REQUIRED ACTION ▸ Give back the entire listing that follows, exactly.

DATASET EXCERPTS ▸
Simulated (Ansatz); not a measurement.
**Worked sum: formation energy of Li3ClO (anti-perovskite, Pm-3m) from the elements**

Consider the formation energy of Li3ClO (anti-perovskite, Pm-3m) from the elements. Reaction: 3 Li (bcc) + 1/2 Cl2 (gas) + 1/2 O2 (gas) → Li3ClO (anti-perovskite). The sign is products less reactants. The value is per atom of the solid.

ANSWER BOX ▸
Simulated (Ansatz); not a measurement.
**Worked sum: formation energy of Li3ClO (anti-perovskite, Pm-3m) from the elements**

Consider the formation energy of Li3ClO (anti-perovskite, Pm-3m) from the elements. Reaction: 3 Li (bcc) + 1/2 Cl2 (gas) + 1/2 O2 (gas) → Li3ClO (anti-perovskite). The sign is products less reactants. The value is per atom of the solid.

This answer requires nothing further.